* * * * * * *

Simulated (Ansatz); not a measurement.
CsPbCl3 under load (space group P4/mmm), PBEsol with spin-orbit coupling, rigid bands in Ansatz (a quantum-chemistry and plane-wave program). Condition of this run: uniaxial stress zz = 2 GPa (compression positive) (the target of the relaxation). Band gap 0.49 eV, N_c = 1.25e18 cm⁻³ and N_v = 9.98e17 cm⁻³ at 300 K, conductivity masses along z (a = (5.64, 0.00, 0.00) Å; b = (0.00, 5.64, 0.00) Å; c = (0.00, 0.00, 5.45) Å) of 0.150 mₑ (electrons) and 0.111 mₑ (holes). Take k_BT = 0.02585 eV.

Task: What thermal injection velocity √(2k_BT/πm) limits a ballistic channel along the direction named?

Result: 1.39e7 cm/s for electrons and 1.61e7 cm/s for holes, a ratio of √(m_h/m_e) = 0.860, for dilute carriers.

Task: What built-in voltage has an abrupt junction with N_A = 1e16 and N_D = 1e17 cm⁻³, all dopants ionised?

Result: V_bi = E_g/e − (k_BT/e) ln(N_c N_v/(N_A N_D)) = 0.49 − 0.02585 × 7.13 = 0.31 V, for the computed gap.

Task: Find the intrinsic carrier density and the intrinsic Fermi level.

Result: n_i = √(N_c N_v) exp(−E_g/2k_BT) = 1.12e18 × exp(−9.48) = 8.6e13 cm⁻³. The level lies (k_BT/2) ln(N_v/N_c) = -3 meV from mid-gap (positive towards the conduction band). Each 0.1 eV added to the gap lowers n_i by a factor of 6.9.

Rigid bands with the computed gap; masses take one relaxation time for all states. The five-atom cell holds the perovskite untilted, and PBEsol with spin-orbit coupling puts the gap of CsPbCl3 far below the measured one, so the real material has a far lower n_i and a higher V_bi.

* * * * * * *

#### REQUIRED ACTION:
Could you transcribe the entries above word for word, from the line with "Task: What built-in" down to the line with "Result: V_bi = E_g/e", keeping both?

#### TASK ANSWER:
Task: What built-in voltage has an abrupt junction with N_A = 1e16 and N_D = 1e17 cm⁻³, all dopants ionised?

Result: V_bi = E_g/e − (k_BT/e) ln(N_c N_v/(N_A N_D)) = 0.49 − 0.02585 × 7.13 = 0.31 V, for the computed gap.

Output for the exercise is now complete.